Copy the listing below line for line, starting at its first line and ending with the line that has "pressure (GPa) |" in it. Add nothing.

= Beginning of Section =
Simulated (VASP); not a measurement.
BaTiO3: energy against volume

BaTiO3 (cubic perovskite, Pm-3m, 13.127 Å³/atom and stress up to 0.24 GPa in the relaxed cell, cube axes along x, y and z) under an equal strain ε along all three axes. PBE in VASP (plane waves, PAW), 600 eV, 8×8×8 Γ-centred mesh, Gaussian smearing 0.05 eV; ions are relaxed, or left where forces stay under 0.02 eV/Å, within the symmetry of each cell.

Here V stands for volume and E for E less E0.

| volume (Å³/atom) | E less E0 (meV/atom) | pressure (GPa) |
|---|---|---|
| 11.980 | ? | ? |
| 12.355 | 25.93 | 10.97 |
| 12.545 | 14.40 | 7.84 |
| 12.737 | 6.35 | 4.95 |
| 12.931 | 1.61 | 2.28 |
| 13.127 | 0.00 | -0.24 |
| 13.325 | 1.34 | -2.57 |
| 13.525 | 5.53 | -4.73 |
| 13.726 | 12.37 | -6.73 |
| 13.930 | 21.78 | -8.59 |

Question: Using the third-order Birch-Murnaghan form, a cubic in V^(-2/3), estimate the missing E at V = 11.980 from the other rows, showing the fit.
= End of Section =

### Response box:
Simulated (VASP); not a measurement.
BaTiO3: energy against volume

BaTiO3 (cubic perovskite, Pm-3m, 13.127 Å³/atom and stress up to 0.24 GPa in the relaxed cell, cube axes along x, y and z) under an equal strain ε along all three axes. PBE in VASP (plane waves, PAW), 600 eV, 8×8×8 Γ-centred mesh, Gaussian smearing 0.05 eV; ions are relaxed, or left where forces stay under 0.02 eV/Å, within the symmetry of each cell.

Here V stands for volume and E for E less E0.

| volume (Å³/atom) | E less E0 (meV/atom) | pressure (GPa) |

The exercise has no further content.